+++ RECORDS PROVIDED

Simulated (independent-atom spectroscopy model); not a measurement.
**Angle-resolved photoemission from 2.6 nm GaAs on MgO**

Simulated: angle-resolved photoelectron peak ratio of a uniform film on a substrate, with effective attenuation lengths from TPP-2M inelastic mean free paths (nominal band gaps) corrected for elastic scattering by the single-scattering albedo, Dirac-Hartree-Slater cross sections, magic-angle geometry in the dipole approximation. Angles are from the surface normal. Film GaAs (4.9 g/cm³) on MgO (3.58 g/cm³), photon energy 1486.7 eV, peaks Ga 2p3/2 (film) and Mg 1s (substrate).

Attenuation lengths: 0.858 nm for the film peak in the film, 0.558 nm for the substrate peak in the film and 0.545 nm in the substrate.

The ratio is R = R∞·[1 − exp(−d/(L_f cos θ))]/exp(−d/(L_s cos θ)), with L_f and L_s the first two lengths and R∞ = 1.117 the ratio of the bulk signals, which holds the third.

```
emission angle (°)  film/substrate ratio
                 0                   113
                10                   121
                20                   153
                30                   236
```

++++++

## WORK INSTRUCTION
Only those lines of the entries above that run from the line containing "GaAs on MgO**" to the line containing "Attenuation lengths: 0.858", both included, should be transcribed exactly.

## WORKED SOLUTION
**Angle-resolved photoemission from 2.6 nm GaAs on MgO**

Simulated: angle-resolved photoelectron peak ratio of a uniform film on a substrate, with effective attenuation lengths from TPP-2M inelastic mean free paths (nominal band gaps) corrected for elastic scattering by the single-scattering albedo, Dirac-Hartree-Slater cross sections, magic-angle geometry in the dipole approximation. Angles are from the surface normal. Film GaAs (4.9 g/cm³) on MgO (3.58 g/cm³), photon energy 1486.7 eV, peaks Ga 2p3/2 (film) and Mg 1s (substrate).

Attenuation lengths: 0.858 nm for the film peak in the film, 0.558 nm for the substrate peak in the film and 0.545 nm in the substrate.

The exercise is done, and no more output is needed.